== WORK TASK ==
All of the entries below are to be repeated word for word.

=====

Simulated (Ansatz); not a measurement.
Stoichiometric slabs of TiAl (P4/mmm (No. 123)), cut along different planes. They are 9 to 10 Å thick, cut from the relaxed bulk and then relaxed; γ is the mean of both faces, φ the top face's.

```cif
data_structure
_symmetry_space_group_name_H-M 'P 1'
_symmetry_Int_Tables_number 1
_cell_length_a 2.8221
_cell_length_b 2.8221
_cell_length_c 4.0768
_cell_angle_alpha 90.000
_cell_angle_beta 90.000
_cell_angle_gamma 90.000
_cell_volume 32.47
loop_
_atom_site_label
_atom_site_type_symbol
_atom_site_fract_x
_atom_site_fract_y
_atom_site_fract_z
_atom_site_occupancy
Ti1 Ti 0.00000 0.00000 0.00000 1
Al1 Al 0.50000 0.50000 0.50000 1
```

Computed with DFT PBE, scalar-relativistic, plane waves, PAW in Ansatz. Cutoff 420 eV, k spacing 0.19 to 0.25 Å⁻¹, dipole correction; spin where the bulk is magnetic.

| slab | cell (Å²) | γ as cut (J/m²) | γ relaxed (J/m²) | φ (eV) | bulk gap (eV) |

=====

== RESPONSE AREA ==
Simulated (Ansatz); not a measurement.
Stoichiometric slabs of TiAl (P4/mmm (No. 123)), cut along different planes. They are 9 to 10 Å thick, cut from the relaxed bulk and then relaxed; γ is the mean of both faces, φ the top face's.

```cif
data_structure
_symmetry_space_group_name_H-M 'P 1'
_symmetry_Int_Tables_number 1
_cell_length_a 2.8221
_cell_length_b 2.8221
_cell_length_c 4.0768
_cell_angle_alpha 90.000
_cell_angle_beta 90.000
_cell_angle_gamma 90.000
_cell_volume 32.47
loop_
_atom_site_label
_atom_site_type_symbol
_atom_site_fract_x
_atom_site_fract_y
_atom_site_fract_z
_atom_site_occupancy
Ti1 Ti 0.00000 0.00000 0.00000 1
Al1 Al 0.50000 0.50000 0.50000 1
```

Computed with DFT PBE, scalar-relativistic, plane waves, PAW in Ansatz. Cutoff 420 eV, k spacing 0.19 to 0.25 Å⁻¹, dipole correction; spin where the bulk is magnetic.

| slab | cell (Å²) | γ as cut (J/m²) | γ relaxed (J/m²) | φ (eV) | bulk gap (eV) |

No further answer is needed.